REQUIRED ACTION: In your answer, reproduce exactly the lines from the beginning of the listing below through the one containing "Case: coherent stack.", and only those lines.

DATASET EXTRACT:
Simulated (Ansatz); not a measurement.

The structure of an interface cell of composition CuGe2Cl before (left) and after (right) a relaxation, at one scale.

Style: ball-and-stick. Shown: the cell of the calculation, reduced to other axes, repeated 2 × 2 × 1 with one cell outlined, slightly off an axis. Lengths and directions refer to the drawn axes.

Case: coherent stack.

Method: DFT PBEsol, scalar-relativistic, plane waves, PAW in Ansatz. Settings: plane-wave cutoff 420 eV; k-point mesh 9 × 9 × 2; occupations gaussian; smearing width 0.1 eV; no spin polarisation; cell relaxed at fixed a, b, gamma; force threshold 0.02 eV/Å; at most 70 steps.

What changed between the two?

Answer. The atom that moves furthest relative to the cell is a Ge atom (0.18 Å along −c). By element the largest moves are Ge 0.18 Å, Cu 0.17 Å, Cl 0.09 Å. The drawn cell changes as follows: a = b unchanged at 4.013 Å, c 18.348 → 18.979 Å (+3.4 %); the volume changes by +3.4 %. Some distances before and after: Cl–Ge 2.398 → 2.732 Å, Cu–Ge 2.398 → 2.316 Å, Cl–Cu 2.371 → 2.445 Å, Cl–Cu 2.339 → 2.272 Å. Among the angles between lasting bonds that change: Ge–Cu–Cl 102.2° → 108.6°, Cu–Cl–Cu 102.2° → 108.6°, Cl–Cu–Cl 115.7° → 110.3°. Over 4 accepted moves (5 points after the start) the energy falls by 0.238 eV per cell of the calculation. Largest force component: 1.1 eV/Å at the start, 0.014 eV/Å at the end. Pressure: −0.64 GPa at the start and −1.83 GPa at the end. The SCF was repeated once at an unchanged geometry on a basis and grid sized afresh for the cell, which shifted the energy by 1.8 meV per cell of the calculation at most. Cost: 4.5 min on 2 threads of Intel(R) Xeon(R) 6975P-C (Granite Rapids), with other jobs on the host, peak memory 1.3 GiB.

TASK ANSWER:
Simulated (Ansatz); not a measurement.

The structure of an interface cell of composition CuGe2Cl before (left) and after (right) a relaxation, at one scale.

Style: ball-and-stick. Shown: the cell of the calculation, reduced to other axes, repeated 2 × 2 × 1 with one cell outlined, slightly off an axis. Lengths and directions refer to the drawn axes.

Case: coherent stack.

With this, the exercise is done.